Work item
Give back an exact copy of the lines below, from the first through the line with "the smearing closes."; please stop there.

Source material
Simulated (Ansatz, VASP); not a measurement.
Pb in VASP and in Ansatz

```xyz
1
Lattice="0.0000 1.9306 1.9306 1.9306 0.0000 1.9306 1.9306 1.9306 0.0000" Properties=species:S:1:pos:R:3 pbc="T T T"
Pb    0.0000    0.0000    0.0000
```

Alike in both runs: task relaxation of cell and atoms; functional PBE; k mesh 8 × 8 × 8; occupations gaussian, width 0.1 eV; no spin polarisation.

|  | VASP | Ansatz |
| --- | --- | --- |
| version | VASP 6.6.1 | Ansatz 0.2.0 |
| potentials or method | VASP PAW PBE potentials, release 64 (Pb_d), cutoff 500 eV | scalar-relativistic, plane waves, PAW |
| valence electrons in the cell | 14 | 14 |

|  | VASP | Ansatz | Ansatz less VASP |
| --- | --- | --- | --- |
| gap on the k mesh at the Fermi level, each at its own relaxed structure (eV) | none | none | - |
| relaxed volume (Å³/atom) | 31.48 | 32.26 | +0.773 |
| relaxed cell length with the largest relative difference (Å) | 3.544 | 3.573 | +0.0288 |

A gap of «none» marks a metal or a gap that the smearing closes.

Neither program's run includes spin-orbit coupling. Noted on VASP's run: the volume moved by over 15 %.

Written solution
Simulated (Ansatz, VASP); not a measurement.
Pb in VASP and in Ansatz

```xyz
1
Lattice="0.0000 1.9306 1.9306 1.9306 0.0000 1.9306 1.9306 1.9306 0.0000" Properties=species:S:1:pos:R:3 pbc="T T T"
Pb    0.0000    0.0000    0.0000
```

Alike in both runs: task relaxation of cell and atoms; functional PBE; k mesh 8 × 8 × 8; occupations gaussian, width 0.1 eV; no spin polarisation.

|  | VASP | Ansatz |
| --- | --- | --- |
| version | VASP 6.6.1 | Ansatz 0.2.0 |
| potentials or method | VASP PAW PBE potentials, release 64 (Pb_d), cutoff 500 eV | scalar-relativistic, plane waves, PAW |
| valence electrons in the cell | 14 | 14 |

|  | VASP | Ansatz | Ansatz less VASP |
| --- | --- | --- | --- |
| gap on the k mesh at the Fermi level, each at its own relaxed structure (eV) | none | none | - |
| relaxed volume (Å³/atom) | 31.48 | 32.26 | +0.773 |
| relaxed cell length with the largest relative difference (Å) | 3.544 | 3.573 | +0.0288 |

A gap of «none» marks a metal or a gap that the smearing closes.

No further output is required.